■ INFORMATION:
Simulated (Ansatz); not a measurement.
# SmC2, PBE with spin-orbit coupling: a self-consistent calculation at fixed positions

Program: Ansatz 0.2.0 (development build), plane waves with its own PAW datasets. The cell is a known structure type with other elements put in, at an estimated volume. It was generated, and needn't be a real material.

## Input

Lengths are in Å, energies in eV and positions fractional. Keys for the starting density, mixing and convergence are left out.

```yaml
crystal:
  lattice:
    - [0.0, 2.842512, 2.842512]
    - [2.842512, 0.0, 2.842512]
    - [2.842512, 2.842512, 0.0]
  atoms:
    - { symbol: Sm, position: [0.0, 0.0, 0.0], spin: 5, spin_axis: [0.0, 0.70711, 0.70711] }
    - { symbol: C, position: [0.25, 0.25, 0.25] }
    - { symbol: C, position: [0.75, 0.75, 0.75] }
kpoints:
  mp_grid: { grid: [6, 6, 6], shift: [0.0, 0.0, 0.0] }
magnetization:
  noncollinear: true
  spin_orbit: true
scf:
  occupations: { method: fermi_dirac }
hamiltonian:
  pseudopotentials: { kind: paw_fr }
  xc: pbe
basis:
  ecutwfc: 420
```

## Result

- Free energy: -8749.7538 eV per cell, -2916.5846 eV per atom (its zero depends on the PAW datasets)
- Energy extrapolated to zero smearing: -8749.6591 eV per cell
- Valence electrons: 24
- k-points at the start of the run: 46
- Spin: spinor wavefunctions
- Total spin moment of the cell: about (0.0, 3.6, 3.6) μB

■ WORK ITEM: Write the listing out again, exactly as shown above.

■ WRITTEN RESPONSE:
Simulated (Ansatz); not a measurement.
# SmC2, PBE with spin-orbit coupling: a self-consistent calculation at fixed positions

Program: Ansatz 0.2.0 (development build), plane waves with its own PAW datasets. The cell is a known structure type with other elements put in, at an estimated volume. It was generated, and needn't be a real material.

## Input

Lengths are in Å, energies in eV and positions fractional. Keys for the starting density, mixing and convergence are left out.

```yaml
crystal:
  lattice:
    - [0.0, 2.842512, 2.842512]
    - [2.842512, 0.0, 2.842512]
    - [2.842512, 2.842512, 0.0]
  atoms:
    - { symbol: Sm, position: [0.0, 0.0, 0.0], spin: 5, spin_axis: [0.0, 0.70711, 0.70711] }
    - { symbol: C, position: [0.25, 0.25, 0.25] }
    - { symbol: C, position: [0.75, 0.75, 0.75] }
kpoints:
  mp_grid: { grid: [6, 6, 6], shift: [0.0, 0.0, 0.0] }
magnetization:
  noncollinear: true
  spin_orbit: true
scf:
  occupations: { method: fermi_dirac }
hamiltonian:
  pseudopotentials: { kind: paw_fr }
  xc: pbe
basis:
  ecutwfc: 420
```

## Result

- Free energy: -8749.7538 eV per cell, -2916.5846 eV per atom (its zero depends on the PAW datasets)
- Energy extrapolated to zero smearing: -8749.6591 eV per cell
- Valence electrons: 24
- k-points at the start of the run: 46
- Spin: spinor wavefunctions
- Total spin moment of the cell: about (0.0, 3.6, 3.6) μB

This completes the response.